_Entries shown_:
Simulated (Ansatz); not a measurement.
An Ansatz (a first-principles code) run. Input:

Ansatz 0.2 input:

_Action item_: All of the entries must be written out exactly as they stand.

_Expected answer_:
Simulated (Ansatz); not a measurement.
An Ansatz (a first-principles code) run. Input:

Ansatz 0.2 input:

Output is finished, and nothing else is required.